*ASSIGNMENT:* Begin at the line below that has "### 1 Starting point" and stop after the line that has "65 atoms (32". Please restate only those lines, word for word.

*SOURCE DATA:*
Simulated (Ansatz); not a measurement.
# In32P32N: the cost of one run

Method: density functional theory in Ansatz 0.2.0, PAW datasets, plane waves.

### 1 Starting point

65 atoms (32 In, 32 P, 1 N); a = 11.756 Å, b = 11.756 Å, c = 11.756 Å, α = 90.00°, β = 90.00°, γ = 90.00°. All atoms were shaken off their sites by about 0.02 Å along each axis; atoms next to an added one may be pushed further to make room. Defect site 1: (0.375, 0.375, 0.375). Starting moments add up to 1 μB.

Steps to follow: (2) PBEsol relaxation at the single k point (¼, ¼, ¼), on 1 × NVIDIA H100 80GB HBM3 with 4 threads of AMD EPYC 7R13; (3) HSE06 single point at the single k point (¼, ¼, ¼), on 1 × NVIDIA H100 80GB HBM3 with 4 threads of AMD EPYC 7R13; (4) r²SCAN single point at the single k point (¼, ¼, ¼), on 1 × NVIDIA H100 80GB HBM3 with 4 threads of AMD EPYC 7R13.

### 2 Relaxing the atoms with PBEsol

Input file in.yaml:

*YOUR SOLUTION:*
### 1 Starting point

65 atoms (32 In, 32 P, 1 N); a = 11.756 Å, b = 11.756 Å, c = 11.756 Å, α = 90.00°, β = 90.00°, γ = 90.00°. All atoms were shaken off their sites by about 0.02 Å along each axis; atoms next to an added one may be pushed further to make room. Defect site 1: (0.375, 0.375, 0.375). Starting moments add up to 1 μB.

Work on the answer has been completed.